Transcribe the records underneath word for word, and leave no line out.

────

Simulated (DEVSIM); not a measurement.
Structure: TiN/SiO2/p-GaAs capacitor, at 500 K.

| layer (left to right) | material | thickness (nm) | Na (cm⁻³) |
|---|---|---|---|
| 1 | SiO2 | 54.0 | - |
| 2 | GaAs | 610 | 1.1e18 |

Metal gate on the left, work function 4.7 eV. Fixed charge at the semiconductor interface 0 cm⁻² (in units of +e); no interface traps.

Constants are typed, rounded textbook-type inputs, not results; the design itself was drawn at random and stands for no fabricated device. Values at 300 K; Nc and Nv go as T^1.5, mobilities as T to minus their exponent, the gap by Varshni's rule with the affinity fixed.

────

▸ TASK RESULT
Simulated (DEVSIM); not a measurement.
Structure: TiN/SiO2/p-GaAs capacitor, at 500 K.

| layer (left to right) | material | thickness (nm) | Na (cm⁻³) |
|---|---|---|---|
| 1 | SiO2 | 54.0 | - |
| 2 | GaAs | 610 | 1.1e18 |

Metal gate on the left, work function 4.7 eV. Fixed charge at the semiconductor interface 0 cm⁻² (in units of +e); no interface traps.

Constants are typed, rounded textbook-type inputs, not results; the design itself was drawn at random and stands for no fabricated device. Values at 300 K; Nc and Nv go as T^1.5, mobilities as T to minus their exponent, the gap by Varshni's rule with the affinity fixed.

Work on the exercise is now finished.